* * * * *
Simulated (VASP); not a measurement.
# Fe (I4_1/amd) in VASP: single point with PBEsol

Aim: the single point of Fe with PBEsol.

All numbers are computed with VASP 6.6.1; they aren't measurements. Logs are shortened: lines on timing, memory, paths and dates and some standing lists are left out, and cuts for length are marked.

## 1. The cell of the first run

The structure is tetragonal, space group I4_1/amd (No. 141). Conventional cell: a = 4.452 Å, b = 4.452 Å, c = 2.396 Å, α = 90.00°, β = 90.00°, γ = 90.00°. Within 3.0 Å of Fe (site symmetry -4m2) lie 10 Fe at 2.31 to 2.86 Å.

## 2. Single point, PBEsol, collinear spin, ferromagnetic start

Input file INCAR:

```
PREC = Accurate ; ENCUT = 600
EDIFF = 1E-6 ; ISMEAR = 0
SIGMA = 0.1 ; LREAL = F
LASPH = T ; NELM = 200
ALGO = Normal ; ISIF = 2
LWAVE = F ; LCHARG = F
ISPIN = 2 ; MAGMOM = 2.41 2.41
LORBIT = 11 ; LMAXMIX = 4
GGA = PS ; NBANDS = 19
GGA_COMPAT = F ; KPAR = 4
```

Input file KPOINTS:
* * * * *

### [EXERCISE]
Using the listing above, copy exactly the line that contains "Aim: the single point of Fe with PBEsol.", the line that contains "## 2. Single", and each line that falls between them.

### [PROBLEM SOLUTION]
Aim: the single point of Fe with PBEsol.

All numbers are computed with VASP 6.6.1; they aren't measurements. Logs are shortened: lines on timing, memory, paths and dates and some standing lists are left out, and cuts for length are marked.

## 1. The cell of the first run

The structure is tetragonal, space group I4_1/amd (No. 141). Conventional cell: a = 4.452 Å, b = 4.452 Å, c = 2.396 Å, α = 90.00°, β = 90.00°, γ = 90.00°. Within 3.0 Å of Fe (site symmetry -4m2) lie 10 Fe at 2.31 to 2.86 Å.

## 2. Single point, PBEsol, collinear spin, ferromagnetic start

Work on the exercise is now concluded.